Requirement >> Repeat exactly, please, the lines that begin at the start of the listing and end at the line holding "A) Ta2NO2, M2XT2 MXene (hcp sites)-type layer".

━━━━━━━━━━━━━━━━
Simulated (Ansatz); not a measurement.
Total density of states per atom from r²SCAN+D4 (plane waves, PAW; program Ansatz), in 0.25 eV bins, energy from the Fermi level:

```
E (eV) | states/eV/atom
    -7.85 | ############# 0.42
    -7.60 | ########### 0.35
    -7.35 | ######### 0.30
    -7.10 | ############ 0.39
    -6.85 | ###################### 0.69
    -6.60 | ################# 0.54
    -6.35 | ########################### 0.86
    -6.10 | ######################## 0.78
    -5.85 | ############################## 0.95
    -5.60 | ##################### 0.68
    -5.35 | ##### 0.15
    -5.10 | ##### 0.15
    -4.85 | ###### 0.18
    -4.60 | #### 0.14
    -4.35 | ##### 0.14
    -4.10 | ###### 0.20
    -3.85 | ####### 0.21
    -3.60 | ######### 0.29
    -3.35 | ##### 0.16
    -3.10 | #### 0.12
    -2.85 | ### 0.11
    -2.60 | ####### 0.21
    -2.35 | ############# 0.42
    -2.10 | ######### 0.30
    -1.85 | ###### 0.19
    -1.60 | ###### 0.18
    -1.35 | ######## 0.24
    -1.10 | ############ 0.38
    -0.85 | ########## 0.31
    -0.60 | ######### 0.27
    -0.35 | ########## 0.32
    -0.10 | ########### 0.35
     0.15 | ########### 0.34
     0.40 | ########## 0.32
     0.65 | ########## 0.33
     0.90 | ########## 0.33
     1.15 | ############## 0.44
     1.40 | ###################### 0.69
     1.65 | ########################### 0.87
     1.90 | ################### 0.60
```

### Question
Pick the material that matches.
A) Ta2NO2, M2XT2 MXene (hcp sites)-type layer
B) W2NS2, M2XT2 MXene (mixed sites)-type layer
━━━━━━━━━━━━━━━━

Your solution >>
Simulated (Ansatz); not a measurement.
Total density of states per atom from r²SCAN+D4 (plane waves, PAW; program Ansatz), in 0.25 eV bins, energy from the Fermi level:

```
E (eV) | states/eV/atom
    -7.85 | ############# 0.42
    -7.60 | ########### 0.35
    -7.35 | ######### 0.30
    -7.10 | ############ 0.39
    -6.85 | ###################### 0.69
    -6.60 | ################# 0.54
    -6.35 | ########################### 0.86
    -6.10 | ######################## 0.78
    -5.85 | ############################## 0.95
    -5.60 | ##################### 0.68
    -5.35 | ##### 0.15
    -5.10 | ##### 0.15
    -4.85 | ###### 0.18
    -4.60 | #### 0.14
    -4.35 | ##### 0.14
    -4.10 | ###### 0.20
    -3.85 | ####### 0.21
    -3.60 | ######### 0.29
    -3.35 | ##### 0.16
    -3.10 | #### 0.12
    -2.85 | ### 0.11
    -2.60 | ####### 0.21
    -2.35 | ############# 0.42
    -2.10 | ######### 0.30
    -1.85 | ###### 0.19
    -1.60 | ###### 0.18
    -1.35 | ######## 0.24
    -1.10 | ############ 0.38
    -0.85 | ########## 0.31
    -0.60 | ######### 0.27
    -0.35 | ########## 0.32
    -0.10 | ########### 0.35
     0.15 | ########### 0.34
     0.40 | ########## 0.32
     0.65 | ########## 0.33
     0.90 | ########## 0.33
     1.15 | ############## 0.44
     1.40 | ###################### 0.69
     1.65 | ########################### 0.87
     1.90 | ################### 0.60
```

### Question
Pick the material that matches.
A) Ta2NO2, M2XT2 MXene (hcp sites)-type layer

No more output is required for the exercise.